* [Data excerpts]
# # # # # # #

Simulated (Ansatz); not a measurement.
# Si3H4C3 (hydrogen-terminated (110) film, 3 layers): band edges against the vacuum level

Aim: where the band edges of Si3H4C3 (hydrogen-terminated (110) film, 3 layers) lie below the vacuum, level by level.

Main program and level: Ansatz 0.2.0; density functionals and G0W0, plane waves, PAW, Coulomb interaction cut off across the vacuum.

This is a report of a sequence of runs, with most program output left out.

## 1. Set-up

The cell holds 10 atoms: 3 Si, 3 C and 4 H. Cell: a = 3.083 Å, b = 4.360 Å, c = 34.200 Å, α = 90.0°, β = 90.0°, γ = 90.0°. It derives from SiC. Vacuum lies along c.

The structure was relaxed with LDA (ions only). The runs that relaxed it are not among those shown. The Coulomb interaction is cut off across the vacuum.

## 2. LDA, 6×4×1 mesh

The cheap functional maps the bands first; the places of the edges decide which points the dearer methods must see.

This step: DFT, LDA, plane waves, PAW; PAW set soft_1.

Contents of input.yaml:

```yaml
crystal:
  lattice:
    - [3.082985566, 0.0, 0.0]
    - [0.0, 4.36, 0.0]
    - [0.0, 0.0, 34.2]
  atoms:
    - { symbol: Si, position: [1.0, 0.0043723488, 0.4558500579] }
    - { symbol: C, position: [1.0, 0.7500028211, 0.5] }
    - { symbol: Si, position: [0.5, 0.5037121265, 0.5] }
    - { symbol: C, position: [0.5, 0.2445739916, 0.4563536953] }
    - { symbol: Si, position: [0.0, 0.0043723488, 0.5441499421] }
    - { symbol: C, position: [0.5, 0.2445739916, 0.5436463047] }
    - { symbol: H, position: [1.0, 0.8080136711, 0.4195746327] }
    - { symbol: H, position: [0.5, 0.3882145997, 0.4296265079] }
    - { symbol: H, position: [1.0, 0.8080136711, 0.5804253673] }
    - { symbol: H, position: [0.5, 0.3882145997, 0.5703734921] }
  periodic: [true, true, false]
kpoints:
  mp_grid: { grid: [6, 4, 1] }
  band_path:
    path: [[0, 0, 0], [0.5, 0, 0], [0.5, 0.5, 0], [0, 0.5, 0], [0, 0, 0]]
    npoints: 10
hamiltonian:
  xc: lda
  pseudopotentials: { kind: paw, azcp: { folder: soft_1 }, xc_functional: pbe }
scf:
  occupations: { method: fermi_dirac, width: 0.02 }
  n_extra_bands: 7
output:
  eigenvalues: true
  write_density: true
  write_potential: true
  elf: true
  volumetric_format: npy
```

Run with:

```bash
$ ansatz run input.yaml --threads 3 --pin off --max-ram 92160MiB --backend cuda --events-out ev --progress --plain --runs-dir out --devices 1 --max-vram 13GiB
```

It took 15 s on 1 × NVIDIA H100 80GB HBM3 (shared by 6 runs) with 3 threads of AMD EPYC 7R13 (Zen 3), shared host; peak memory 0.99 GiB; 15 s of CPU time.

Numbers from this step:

# # # # # # #

* [Work instruction]
Using the records above, repeat exactly the lines from the first one through the line with "The cell holds".

* [Task result]
Simulated (Ansatz); not a measurement.
# Si3H4C3 (hydrogen-terminated (110) film, 3 layers): band edges against the vacuum level

Aim: where the band edges of Si3H4C3 (hydrogen-terminated (110) film, 3 layers) lie below the vacuum, level by level.

Main program and level: Ansatz 0.2.0; density functionals and G0W0, plane waves, PAW, Coulomb interaction cut off across the vacuum.

This is a report of a sequence of runs, with most program output left out.

## 1. Set-up

The cell holds 10 atoms: 3 Si, 3 C and 4 H. Cell: a = 3.083 Å, b = 4.360 Å, c = 34.200 Å, α = 90.0°, β = 90.0°, γ = 90.0°. It derives from SiC. Vacuum lies along c.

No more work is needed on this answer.